LISTED RECORDS START
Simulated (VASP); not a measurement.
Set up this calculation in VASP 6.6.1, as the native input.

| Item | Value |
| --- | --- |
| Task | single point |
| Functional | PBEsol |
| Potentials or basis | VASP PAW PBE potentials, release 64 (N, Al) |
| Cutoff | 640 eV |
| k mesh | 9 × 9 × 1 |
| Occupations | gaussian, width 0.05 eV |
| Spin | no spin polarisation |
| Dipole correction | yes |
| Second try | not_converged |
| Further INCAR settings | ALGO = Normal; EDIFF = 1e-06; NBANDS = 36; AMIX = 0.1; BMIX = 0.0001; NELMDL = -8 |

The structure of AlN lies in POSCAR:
LISTED RECORDS END

▸ **ACTIVITY**: Reproduce every line of the data exactly as it was written.

▸ **RESPONSE BOX**:
Simulated (VASP); not a measurement.
Set up this calculation in VASP 6.6.1, as the native input.

| Item | Value |
| --- | --- |
| Task | single point |
| Functional | PBEsol |
| Potentials or basis | VASP PAW PBE potentials, release 64 (N, Al) |
| Cutoff | 640 eV |
| k mesh | 9 × 9 × 1 |
| Occupations | gaussian, width 0.05 eV |
| Spin | no spin polarisation |
| Dipole correction | yes |
| Second try | not_converged |
| Further INCAR settings | ALGO = Normal; EDIFF = 1e-06; NBANDS = 36; AMIX = 0.1; BMIX = 0.0001; NELMDL = -8 |

The structure of AlN lies in POSCAR:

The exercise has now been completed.